• Work instruction: Lines below starting with the line with "Solution. Band gap" and going on through the line with "Caveats: spin-orbit coupling" must be output exactly; the rest of the records must be left out.

+--

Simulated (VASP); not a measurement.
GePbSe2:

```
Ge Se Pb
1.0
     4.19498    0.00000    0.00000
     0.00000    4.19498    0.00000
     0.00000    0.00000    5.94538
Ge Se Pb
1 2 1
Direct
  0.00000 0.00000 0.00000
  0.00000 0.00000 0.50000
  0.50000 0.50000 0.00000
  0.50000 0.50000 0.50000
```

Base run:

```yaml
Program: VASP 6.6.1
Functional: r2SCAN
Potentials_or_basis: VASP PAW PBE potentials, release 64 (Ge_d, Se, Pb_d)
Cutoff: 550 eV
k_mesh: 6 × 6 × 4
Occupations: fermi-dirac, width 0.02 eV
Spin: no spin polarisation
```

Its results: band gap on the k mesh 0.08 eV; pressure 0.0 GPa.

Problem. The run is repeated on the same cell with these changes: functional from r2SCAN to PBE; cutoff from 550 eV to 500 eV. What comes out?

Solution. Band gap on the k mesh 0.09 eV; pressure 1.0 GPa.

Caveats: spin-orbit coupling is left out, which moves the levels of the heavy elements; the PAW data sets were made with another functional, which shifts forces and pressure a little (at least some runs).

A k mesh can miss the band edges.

+--

• Your solution:
Solution. Band gap on the k mesh 0.09 eV; pressure 1.0 GPa.

Caveats: spin-orbit coupling is left out, which moves the levels of the heavy elements; the PAW data sets were made with another functional, which shifts forces and pressure a little (at least some runs).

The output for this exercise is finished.